> [Assigned task]: Print verbatim the opening line of the material and every subsequent line through the one containing "PBEsol (Ansatz code).".

Segment Open
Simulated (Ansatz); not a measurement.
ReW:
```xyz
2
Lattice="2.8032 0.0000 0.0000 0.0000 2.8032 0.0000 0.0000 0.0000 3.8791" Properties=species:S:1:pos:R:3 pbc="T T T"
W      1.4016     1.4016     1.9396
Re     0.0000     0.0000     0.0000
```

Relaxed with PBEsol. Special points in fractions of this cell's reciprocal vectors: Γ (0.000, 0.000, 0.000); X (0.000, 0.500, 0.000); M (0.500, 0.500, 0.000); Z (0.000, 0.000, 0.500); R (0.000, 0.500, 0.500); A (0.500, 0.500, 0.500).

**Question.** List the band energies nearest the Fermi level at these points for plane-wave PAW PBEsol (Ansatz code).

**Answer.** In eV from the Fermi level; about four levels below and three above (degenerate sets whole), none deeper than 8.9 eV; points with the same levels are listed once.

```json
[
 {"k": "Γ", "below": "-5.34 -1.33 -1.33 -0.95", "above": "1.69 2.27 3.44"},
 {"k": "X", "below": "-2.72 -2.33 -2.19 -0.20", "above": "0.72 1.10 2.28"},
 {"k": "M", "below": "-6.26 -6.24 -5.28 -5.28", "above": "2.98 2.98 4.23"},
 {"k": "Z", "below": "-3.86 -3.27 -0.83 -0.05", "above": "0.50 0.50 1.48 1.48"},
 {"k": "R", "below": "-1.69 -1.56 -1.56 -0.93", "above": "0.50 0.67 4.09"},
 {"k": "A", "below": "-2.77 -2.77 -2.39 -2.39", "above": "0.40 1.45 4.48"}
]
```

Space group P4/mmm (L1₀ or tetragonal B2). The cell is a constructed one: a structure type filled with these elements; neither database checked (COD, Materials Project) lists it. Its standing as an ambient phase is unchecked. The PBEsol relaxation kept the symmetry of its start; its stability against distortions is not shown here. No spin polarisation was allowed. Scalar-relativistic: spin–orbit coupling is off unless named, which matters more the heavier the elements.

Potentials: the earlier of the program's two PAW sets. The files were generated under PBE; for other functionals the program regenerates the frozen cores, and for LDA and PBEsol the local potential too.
Segment Closed

> [Written solution]:
Simulated (Ansatz); not a measurement.
ReW:
```xyz
2
Lattice="2.8032 0.0000 0.0000 0.0000 2.8032 0.0000 0.0000 0.0000 3.8791" Properties=species:S:1:pos:R:3 pbc="T T T"
W      1.4016     1.4016     1.9396
Re     0.0000     0.0000     0.0000
```

Relaxed with PBEsol. Special points in fractions of this cell's reciprocal vectors: Γ (0.000, 0.000, 0.000); X (0.000, 0.500, 0.000); M (0.500, 0.500, 0.000); Z (0.000, 0.000, 0.500); R (0.000, 0.500, 0.500); A (0.500, 0.500, 0.500).

**Question.** List the band energies nearest the Fermi level at these points for plane-wave PAW PBEsol (Ansatz code).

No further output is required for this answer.